__Work order__
Using the records below, repeat exactly the lines from the one holding "Answer: -5.25 (×4), -4.36 (×4), -4.06 (×2)." through the one holding "Question: At M", both ends included, and no others.

'''
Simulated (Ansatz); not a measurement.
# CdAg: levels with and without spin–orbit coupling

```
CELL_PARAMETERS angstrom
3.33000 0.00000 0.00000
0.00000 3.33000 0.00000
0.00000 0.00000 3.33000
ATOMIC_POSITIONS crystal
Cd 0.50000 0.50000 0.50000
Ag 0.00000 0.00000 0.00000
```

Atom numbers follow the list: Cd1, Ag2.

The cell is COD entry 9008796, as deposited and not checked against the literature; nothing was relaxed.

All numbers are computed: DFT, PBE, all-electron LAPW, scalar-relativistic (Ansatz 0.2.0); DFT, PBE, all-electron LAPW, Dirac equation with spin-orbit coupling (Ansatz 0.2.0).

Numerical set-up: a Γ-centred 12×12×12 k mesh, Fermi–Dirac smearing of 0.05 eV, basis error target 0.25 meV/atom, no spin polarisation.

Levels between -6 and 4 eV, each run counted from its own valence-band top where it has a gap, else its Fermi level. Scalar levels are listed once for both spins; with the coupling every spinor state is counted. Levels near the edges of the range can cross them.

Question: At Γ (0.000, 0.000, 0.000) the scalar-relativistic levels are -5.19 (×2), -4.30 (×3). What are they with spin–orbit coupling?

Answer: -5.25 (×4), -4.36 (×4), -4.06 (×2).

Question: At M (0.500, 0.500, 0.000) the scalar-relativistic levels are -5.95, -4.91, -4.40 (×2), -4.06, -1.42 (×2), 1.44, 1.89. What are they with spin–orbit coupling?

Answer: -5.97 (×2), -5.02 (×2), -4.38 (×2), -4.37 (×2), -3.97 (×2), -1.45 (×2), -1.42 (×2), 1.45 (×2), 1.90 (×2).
'''

__Written reply__
Answer: -5.25 (×4), -4.36 (×4), -4.06 (×2).

Question: At M (0.500, 0.500, 0.000) the scalar-relativistic levels are -5.95, -4.91, -4.40 (×2), -4.06, -1.42 (×2), 1.44, 1.89. What are they with spin–orbit coupling?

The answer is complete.